***

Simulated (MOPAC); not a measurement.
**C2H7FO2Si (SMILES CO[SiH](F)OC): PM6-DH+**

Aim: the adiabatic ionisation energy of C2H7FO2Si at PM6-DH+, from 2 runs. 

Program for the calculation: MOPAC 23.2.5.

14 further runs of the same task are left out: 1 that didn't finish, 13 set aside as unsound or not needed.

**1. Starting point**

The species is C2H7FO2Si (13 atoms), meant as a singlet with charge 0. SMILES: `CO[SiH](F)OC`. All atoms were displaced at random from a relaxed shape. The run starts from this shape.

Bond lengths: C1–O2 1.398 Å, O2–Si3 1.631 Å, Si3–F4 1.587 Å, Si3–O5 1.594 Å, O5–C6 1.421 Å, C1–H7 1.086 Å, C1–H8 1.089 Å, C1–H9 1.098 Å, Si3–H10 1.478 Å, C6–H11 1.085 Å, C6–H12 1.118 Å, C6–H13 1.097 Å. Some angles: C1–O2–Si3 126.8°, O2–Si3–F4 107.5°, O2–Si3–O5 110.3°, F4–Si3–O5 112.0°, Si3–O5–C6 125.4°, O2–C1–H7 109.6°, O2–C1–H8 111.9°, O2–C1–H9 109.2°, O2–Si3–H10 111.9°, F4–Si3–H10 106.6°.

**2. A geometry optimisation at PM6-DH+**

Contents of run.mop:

***

Transcribe the entire listing above.

Simulated (MOPAC); not a measurement.
**C2H7FO2Si (SMILES CO[SiH](F)OC): PM6-DH+**

Aim: the adiabatic ionisation energy of C2H7FO2Si at PM6-DH+, from 2 runs. 

Program for the calculation: MOPAC 23.2.5.

14 further runs of the same task are left out: 1 that didn't finish, 13 set aside as unsound or not needed.

**1. Starting point**

The species is C2H7FO2Si (13 atoms), meant as a singlet with charge 0. SMILES: `CO[SiH](F)OC`. All atoms were displaced at random from a relaxed shape. The run starts from this shape.

Bond lengths: C1–O2 1.398 Å, O2–Si3 1.631 Å, Si3–F4 1.587 Å, Si3–O5 1.594 Å, O5–C6 1.421 Å, C1–H7 1.086 Å, C1–H8 1.089 Å, C1–H9 1.098 Å, Si3–H10 1.478 Å, C6–H11 1.085 Å, C6–H12 1.118 Å, C6–H13 1.097 Å. Some angles: C1–O2–Si3 126.8°, O2–Si3–F4 107.5°, O2–Si3–O5 110.3°, F4–Si3–O5 112.0°, Si3–O5–C6 125.4°, O2–C1–H7 109.6°, O2–C1–H8 111.9°, O2–C1–H9 109.2°, O2–Si3–H10 111.9°, F4–Si3–H10 106.6°.

**2. A geometry optimisation at PM6-DH+**

Contents of run.mop:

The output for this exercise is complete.